*ACTIVITY*
From the first line to the last, reproduce the data exactly.

*DATA TO EXAMINE*
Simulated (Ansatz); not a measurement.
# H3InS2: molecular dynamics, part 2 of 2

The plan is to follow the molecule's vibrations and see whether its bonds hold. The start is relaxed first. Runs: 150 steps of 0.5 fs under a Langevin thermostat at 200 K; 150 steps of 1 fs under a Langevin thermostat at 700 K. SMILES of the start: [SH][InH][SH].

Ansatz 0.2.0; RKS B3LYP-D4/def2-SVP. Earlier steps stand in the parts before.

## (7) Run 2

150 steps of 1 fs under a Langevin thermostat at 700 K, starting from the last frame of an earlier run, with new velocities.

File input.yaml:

*EXERCISE ANSWER*
Simulated (Ansatz); not a measurement.
# H3InS2: molecular dynamics, part 2 of 2

The plan is to follow the molecule's vibrations and see whether its bonds hold. The start is relaxed first. Runs: 150 steps of 0.5 fs under a Langevin thermostat at 200 K; 150 steps of 1 fs under a Langevin thermostat at 700 K. SMILES of the start: [SH][InH][SH].

Ansatz 0.2.0; RKS B3LYP-D4/def2-SVP. Earlier steps stand in the parts before.

## (7) Run 2

150 steps of 1 fs under a Langevin thermostat at 700 K, starting from the last frame of an earlier run, with new velocities.

File input.yaml:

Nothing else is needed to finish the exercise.